(Supplied material begins)

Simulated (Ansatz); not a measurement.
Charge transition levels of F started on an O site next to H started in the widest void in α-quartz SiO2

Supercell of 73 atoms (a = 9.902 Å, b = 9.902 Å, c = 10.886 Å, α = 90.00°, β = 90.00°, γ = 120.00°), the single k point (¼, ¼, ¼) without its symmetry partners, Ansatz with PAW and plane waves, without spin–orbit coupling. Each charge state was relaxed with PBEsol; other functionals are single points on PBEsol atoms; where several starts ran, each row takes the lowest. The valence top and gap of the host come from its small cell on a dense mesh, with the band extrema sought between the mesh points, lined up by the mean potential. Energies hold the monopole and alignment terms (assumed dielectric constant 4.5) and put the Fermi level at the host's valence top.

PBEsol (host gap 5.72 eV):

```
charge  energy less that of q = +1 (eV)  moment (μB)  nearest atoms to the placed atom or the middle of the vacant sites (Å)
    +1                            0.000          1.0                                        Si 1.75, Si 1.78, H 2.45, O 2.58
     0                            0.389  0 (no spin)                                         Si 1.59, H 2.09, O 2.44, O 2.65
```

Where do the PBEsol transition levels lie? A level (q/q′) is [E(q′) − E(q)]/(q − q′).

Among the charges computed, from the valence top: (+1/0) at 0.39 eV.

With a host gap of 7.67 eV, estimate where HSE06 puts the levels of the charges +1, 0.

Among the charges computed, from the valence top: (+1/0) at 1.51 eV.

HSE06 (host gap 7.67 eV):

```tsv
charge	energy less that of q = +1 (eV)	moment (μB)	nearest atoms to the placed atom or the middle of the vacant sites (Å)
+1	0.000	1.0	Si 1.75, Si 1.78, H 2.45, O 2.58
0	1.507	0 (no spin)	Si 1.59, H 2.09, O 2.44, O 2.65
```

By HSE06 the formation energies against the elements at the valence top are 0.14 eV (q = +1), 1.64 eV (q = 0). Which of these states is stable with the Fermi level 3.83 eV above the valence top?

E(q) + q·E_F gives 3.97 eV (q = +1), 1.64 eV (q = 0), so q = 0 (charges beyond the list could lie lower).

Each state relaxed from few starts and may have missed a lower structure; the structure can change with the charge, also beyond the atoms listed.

(Supplied material ends)

* _Work request_
The exact lines of the material above starting at the one that contains "By HSE06 the" and ending at the one that contains "E(q) + q·E_F" are what to retype; leave out everything else.

* _Your response_
By HSE06 the formation energies against the elements at the valence top are 0.14 eV (q = +1), 1.64 eV (q = 0). Which of these states is stable with the Fermi level 3.83 eV above the valence top?

E(q) + q·E_F gives 3.97 eV (q = +1), 1.64 eV (q = 0), so q = 0 (charges beyond the list could lie lower).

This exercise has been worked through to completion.